[ENTRIES SHOWN Boundary: Start]

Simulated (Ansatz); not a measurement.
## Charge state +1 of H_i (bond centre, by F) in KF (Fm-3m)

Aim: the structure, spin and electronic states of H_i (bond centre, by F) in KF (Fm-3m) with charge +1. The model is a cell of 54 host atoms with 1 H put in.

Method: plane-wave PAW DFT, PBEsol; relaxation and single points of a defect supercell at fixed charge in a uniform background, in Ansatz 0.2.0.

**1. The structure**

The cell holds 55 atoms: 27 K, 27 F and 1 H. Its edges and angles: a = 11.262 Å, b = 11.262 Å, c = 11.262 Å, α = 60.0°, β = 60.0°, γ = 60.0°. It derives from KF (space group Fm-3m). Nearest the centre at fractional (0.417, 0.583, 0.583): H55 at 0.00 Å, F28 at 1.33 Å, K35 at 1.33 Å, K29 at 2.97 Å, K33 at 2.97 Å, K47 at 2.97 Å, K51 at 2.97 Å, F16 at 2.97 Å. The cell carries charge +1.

[ENTRIES SHOWN Boundary: End]

# ASSIGNED TASK:
Line by line, copy the data above.

# WRITTEN SOLUTION:
Simulated (Ansatz); not a measurement.
## Charge state +1 of H_i (bond centre, by F) in KF (Fm-3m)

Aim: the structure, spin and electronic states of H_i (bond centre, by F) in KF (Fm-3m) with charge +1. The model is a cell of 54 host atoms with 1 H put in.

Method: plane-wave PAW DFT, PBEsol; relaxation and single points of a defect supercell at fixed charge in a uniform background, in Ansatz 0.2.0.

**1. The structure**

The cell holds 55 atoms: 27 K, 27 F and 1 H. Its edges and angles: a = 11.262 Å, b = 11.262 Å, c = 11.262 Å, α = 60.0°, β = 60.0°, γ = 60.0°. It derives from KF (space group Fm-3m). Nearest the centre at fractional (0.417, 0.583, 0.583): H55 at 0.00 Å, F28 at 1.33 Å, K35 at 1.33 Å, K29 at 2.97 Å, K33 at 2.97 Å, K47 at 2.97 Å, K51 at 2.97 Å, F16 at 2.97 Å. The cell carries charge +1.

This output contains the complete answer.